* _Work order_: Output a verbatim copy of the data, cut off after the line that contains "## (1) Starting point".

══ Exercise data

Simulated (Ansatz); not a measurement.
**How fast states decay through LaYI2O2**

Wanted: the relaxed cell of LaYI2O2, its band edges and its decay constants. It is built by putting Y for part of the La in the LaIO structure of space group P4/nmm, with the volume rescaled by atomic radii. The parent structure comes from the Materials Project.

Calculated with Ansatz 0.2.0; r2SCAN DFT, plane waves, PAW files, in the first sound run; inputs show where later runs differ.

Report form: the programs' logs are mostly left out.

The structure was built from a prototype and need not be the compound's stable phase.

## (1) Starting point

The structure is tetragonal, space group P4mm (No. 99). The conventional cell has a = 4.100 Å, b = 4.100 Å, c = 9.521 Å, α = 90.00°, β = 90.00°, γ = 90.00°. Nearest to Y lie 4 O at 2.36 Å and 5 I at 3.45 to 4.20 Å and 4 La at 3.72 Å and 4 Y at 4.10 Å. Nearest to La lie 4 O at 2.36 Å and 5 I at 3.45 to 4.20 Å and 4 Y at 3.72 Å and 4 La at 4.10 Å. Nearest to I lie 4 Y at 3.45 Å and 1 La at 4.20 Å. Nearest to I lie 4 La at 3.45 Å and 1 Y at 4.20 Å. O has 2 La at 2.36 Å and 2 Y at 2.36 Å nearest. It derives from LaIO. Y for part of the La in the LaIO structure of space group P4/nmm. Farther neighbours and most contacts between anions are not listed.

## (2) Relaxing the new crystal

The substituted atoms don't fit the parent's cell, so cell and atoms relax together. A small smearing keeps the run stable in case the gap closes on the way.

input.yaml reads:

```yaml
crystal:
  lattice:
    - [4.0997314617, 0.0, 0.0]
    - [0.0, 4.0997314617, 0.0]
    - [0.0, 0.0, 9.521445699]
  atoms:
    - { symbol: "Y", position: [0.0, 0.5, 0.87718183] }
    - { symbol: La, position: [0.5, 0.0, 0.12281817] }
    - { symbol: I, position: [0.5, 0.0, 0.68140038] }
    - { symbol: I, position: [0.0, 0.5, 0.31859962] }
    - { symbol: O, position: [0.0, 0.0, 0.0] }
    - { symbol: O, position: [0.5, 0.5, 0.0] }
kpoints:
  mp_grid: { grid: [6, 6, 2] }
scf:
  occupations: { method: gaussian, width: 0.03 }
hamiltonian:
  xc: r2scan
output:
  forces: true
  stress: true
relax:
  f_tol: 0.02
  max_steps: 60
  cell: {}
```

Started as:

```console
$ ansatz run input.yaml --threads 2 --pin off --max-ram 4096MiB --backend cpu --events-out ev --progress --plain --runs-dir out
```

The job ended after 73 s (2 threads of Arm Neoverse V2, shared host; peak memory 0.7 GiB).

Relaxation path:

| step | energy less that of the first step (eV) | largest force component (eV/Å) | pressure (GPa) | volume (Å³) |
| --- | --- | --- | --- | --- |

════

* _Written solution_:
Simulated (Ansatz); not a measurement.
**How fast states decay through LaYI2O2**

Wanted: the relaxed cell of LaYI2O2, its band edges and its decay constants. It is built by putting Y for part of the La in the LaIO structure of space group P4/nmm, with the volume rescaled by atomic radii. The parent structure comes from the Materials Project.

Calculated with Ansatz 0.2.0; r2SCAN DFT, plane waves, PAW files, in the first sound run; inputs show where later runs differ.

Report form: the programs' logs are mostly left out.

The structure was built from a prototype and need not be the compound's stable phase.

## (1) Starting point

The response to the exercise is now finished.